******
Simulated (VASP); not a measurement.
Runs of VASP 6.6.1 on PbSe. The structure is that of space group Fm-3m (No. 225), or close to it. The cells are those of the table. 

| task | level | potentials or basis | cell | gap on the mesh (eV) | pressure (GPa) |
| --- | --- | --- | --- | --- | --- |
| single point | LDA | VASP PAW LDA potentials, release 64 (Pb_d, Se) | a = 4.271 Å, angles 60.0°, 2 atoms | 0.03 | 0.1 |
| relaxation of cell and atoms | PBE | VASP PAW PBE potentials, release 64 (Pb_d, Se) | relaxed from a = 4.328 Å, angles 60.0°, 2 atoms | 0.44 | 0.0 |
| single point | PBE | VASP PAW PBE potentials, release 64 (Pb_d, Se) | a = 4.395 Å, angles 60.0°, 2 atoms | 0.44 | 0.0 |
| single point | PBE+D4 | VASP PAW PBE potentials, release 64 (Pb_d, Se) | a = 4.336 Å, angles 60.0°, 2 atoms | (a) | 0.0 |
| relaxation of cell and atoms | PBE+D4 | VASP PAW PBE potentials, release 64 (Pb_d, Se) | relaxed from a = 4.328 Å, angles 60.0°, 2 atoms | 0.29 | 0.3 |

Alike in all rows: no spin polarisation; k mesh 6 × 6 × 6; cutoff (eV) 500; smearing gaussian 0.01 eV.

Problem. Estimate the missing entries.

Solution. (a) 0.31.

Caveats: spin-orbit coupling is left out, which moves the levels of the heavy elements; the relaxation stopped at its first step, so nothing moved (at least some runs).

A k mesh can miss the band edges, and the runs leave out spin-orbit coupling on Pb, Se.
******

*Assignment*: Begin with the first line of the records and reproduce each line as is, ending with the line that holds "pressure (GPa) |".

*Solution*:
Simulated (VASP); not a measurement.
Runs of VASP 6.6.1 on PbSe. The structure is that of space group Fm-3m (No. 225), or close to it. The cells are those of the table. 

| task | level | potentials or basis | cell | gap on the mesh (eV) | pressure (GPa) |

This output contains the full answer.